+++

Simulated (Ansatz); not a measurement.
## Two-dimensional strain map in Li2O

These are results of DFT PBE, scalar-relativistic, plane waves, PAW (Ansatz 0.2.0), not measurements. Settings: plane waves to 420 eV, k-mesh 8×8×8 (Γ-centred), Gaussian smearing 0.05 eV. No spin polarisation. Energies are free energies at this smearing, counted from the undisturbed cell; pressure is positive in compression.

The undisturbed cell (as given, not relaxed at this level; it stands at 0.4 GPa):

+++

## [Work task]
The records above are to be copied out exactly, line for line.

## [Task response]
Simulated (Ansatz); not a measurement.
## Two-dimensional strain map in Li2O

These are results of DFT PBE, scalar-relativistic, plane waves, PAW (Ansatz 0.2.0), not measurements. Settings: plane waves to 420 eV, k-mesh 8×8×8 (Γ-centred), Gaussian smearing 0.05 eV. No spin polarisation. Energies are free energies at this smearing, counted from the undisturbed cell; pressure is positive in compression.

The undisturbed cell (as given, not relaxed at this level; it stands at 0.4 GPa):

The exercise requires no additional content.